- **Supplied data**
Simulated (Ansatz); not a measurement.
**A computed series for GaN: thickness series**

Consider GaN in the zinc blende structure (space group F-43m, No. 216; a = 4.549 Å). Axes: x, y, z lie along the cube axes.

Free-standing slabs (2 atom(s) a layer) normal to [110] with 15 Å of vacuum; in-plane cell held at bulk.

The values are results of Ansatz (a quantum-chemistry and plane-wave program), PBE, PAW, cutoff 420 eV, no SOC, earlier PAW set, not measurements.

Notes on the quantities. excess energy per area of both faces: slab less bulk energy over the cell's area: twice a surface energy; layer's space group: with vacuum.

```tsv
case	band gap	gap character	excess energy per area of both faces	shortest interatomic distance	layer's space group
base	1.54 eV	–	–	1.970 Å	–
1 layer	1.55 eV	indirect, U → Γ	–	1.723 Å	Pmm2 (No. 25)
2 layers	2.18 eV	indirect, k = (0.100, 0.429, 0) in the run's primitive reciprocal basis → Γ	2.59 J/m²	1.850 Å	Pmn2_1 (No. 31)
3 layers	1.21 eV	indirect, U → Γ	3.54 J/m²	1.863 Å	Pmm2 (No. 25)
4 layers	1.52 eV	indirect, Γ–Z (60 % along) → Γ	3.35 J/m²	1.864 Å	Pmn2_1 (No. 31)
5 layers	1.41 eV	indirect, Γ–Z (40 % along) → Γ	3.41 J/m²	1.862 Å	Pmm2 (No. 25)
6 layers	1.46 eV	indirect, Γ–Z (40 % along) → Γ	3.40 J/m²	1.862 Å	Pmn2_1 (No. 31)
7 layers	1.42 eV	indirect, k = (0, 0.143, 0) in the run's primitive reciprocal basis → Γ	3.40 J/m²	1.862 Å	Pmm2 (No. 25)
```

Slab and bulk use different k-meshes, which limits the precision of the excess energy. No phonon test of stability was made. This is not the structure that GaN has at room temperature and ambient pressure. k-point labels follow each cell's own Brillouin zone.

- **Brief**
Copy only this part of the entries above: the line with "GaN: thickness series**", the line with "Free-standing slabs (2", and the lines between, all exactly as written.

- **Worked solution**
**A computed series for GaN: thickness series**

Consider GaN in the zinc blende structure (space group F-43m, No. 216; a = 4.549 Å). Axes: x, y, z lie along the cube axes.

Free-standing slabs (2 atom(s) a layer) normal to [110] with 15 Å of vacuum; in-plane cell held at bulk.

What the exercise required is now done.